--- Work request ---
The answer should consist solely of the lines from the first one below through the line containing "1 | 1.924 | 4.93 | 0.00 |", copied exactly.

--- Provided data ---
_ _ _ _ _ _ _

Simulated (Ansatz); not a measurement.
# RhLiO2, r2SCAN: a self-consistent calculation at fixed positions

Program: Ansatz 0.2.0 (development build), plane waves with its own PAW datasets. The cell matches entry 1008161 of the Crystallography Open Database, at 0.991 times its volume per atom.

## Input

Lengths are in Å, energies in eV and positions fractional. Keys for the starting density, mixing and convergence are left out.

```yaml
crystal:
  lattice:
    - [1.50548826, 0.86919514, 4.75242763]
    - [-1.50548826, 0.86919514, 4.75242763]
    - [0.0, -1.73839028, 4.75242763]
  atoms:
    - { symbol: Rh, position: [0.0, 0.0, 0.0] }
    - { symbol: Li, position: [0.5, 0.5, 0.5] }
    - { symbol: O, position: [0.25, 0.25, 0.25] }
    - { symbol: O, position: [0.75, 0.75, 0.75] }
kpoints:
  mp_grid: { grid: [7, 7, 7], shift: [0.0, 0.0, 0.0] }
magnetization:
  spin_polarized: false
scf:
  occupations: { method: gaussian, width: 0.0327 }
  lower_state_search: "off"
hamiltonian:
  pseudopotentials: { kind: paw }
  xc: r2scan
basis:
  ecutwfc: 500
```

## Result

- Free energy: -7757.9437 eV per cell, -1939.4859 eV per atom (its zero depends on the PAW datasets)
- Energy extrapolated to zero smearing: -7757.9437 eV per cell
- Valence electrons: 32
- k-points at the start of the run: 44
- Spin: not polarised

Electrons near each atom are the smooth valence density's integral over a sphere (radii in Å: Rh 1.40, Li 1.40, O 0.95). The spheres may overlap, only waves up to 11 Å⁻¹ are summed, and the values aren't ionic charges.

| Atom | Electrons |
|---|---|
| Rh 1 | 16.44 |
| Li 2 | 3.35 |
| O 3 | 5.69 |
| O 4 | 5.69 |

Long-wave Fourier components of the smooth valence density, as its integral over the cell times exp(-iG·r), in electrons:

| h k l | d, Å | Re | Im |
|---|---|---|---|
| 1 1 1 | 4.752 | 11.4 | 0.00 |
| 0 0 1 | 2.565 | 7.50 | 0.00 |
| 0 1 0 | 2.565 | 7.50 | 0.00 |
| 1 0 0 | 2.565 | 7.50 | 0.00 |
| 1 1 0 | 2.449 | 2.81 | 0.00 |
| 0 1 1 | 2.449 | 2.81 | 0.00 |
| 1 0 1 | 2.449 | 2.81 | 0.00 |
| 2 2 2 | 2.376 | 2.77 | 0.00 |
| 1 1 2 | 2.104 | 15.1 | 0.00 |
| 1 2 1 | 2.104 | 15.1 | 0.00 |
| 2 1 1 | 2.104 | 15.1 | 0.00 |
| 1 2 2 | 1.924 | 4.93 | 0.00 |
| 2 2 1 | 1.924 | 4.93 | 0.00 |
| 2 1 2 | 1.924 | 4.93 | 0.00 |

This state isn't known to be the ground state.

_ _ _ _ _ _ _

--- Problem solution ---
Simulated (Ansatz); not a measurement.
# RhLiO2, r2SCAN: a self-consistent calculation at fixed positions

Program: Ansatz 0.2.0 (development build), plane waves with its own PAW datasets. The cell matches entry 1008161 of the Crystallography Open Database, at 0.991 times its volume per atom.

## Input

Lengths are in Å, energies in eV and positions fractional. Keys for the starting density, mixing and convergence are left out.

```yaml
crystal:
  lattice:
    - [1.50548826, 0.86919514, 4.75242763]
    - [-1.50548826, 0.86919514, 4.75242763]
    - [0.0, -1.73839028, 4.75242763]
  atoms:
    - { symbol: Rh, position: [0.0, 0.0, 0.0] }
    - { symbol: Li, position: [0.5, 0.5, 0.5] }
    - { symbol: O, position: [0.25, 0.25, 0.25] }
    - { symbol: O, position: [0.75, 0.75, 0.75] }
kpoints:
  mp_grid: { grid: [7, 7, 7], shift: [0.0, 0.0, 0.0] }
magnetization:
  spin_polarized: false
scf:
  occupations: { method: gaussian, width: 0.0327 }
  lower_state_search: "off"
hamiltonian:
  pseudopotentials: { kind: paw }
  xc: r2scan
basis:
  ecutwfc: 500
```

## Result

- Free energy: -7757.9437 eV per cell, -1939.4859 eV per atom (its zero depends on the PAW datasets)
- Energy extrapolated to zero smearing: -7757.9437 eV per cell
- Valence electrons: 32
- k-points at the start of the run: 44
- Spin: not polarised

Electrons near each atom are the smooth valence density's integral over a sphere (radii in Å: Rh 1.40, Li 1.40, O 0.95). The spheres may overlap, only waves up to 11 Å⁻¹ are summed, and the values aren't ionic charges.

| Atom | Electrons |
|---|---|
| Rh 1 | 16.44 |
| Li 2 | 3.35 |
| O 3 | 5.69 |
| O 4 | 5.69 |

Long-wave Fourier components of the smooth valence density, as its integral over the cell times exp(-iG·r), in electrons:

| h k l | d, Å | Re | Im |
|---|---|---|---|
| 1 1 1 | 4.752 | 11.4 | 0.00 |
| 0 0 1 | 2.565 | 7.50 | 0.00 |
| 0 1 0 | 2.565 | 7.50 | 0.00 |
| 1 0 0 | 2.565 | 7.50 | 0.00 |
| 1 1 0 | 2.449 | 2.81 | 0.00 |
| 0 1 1 | 2.449 | 2.81 | 0.00 |
| 1 0 1 | 2.449 | 2.81 | 0.00 |
| 2 2 2 | 2.376 | 2.77 | 0.00 |
| 1 1 2 | 2.104 | 15.1 | 0.00 |
| 1 2 1 | 2.104 | 15.1 | 0.00 |
| 2 1 1 | 2.104 | 15.1 | 0.00 |
| 1 2 2 | 1.924 | 4.93 | 0.00 |
| 2 2 1 | 1.924 | 4.93 | 0.00 |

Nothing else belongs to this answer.